● DATASET
※ ※ ※

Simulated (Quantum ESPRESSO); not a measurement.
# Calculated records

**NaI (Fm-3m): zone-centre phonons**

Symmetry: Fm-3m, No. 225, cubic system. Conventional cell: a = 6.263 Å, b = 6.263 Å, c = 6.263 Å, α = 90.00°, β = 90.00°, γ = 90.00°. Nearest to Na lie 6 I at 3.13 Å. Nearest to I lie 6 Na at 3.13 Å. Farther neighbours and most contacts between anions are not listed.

※ ※ ※

● ACTION ITEM
Copy the data once more. Leave nothing out.

● RESPONSE AREA
Simulated (Quantum ESPRESSO); not a measurement.
# Calculated records

**NaI (Fm-3m): zone-centre phonons**

Symmetry: Fm-3m, No. 225, cubic system. Conventional cell: a = 6.263 Å, b = 6.263 Å, c = 6.263 Å, α = 90.00°, β = 90.00°, γ = 90.00°. Nearest to Na lie 6 I at 3.13 Å. Nearest to I lie 6 Na at 3.13 Å. Farther neighbours and most contacts between anions are not listed.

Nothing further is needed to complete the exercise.